* _Listed entries_:
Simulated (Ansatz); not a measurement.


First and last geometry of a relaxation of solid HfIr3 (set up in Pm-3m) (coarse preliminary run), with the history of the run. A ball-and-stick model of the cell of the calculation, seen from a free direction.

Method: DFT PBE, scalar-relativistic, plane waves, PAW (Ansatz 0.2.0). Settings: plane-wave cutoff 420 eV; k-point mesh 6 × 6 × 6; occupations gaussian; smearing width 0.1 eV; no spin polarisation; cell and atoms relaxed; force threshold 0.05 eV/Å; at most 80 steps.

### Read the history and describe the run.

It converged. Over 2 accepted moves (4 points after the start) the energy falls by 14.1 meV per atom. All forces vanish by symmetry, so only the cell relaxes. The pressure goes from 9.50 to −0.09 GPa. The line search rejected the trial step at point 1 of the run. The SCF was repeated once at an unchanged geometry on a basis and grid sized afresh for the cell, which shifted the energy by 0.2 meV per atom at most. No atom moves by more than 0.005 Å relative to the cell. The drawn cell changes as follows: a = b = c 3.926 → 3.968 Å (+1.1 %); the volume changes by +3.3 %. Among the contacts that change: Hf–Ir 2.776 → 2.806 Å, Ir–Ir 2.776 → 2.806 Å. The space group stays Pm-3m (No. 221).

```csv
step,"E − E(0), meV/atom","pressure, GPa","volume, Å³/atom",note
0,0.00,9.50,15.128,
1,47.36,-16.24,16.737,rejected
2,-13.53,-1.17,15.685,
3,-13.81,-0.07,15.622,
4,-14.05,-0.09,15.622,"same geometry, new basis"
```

* _Activity_: For every entry above, give it back exactly as written.

* _Exercise response_:
Simulated (Ansatz); not a measurement.


First and last geometry of a relaxation of solid HfIr3 (set up in Pm-3m) (coarse preliminary run), with the history of the run. A ball-and-stick model of the cell of the calculation, seen from a free direction.

Method: DFT PBE, scalar-relativistic, plane waves, PAW (Ansatz 0.2.0). Settings: plane-wave cutoff 420 eV; k-point mesh 6 × 6 × 6; occupations gaussian; smearing width 0.1 eV; no spin polarisation; cell and atoms relaxed; force threshold 0.05 eV/Å; at most 80 steps.

### Read the history and describe the run.

It converged. Over 2 accepted moves (4 points after the start) the energy falls by 14.1 meV per atom. All forces vanish by symmetry, so only the cell relaxes. The pressure goes from 9.50 to −0.09 GPa. The line search rejected the trial step at point 1 of the run. The SCF was repeated once at an unchanged geometry on a basis and grid sized afresh for the cell, which shifted the energy by 0.2 meV per atom at most. No atom moves by more than 0.005 Å relative to the cell. The drawn cell changes as follows: a = b = c 3.926 → 3.968 Å (+1.1 %); the volume changes by +3.3 %. Among the contacts that change: Hf–Ir 2.776 → 2.806 Å, Ir–Ir 2.776 → 2.806 Å. The space group stays Pm-3m (No. 221).

```csv
step,"E − E(0), meV/atom","pressure, GPa","volume, Å³/atom",note
0,0.00,9.50,15.128,
1,47.36,-16.24,16.737,rejected
2,-13.53,-1.17,15.685,
3,-13.81,-0.07,15.622,
4,-14.05,-0.09,15.622,"same geometry, new basis"
```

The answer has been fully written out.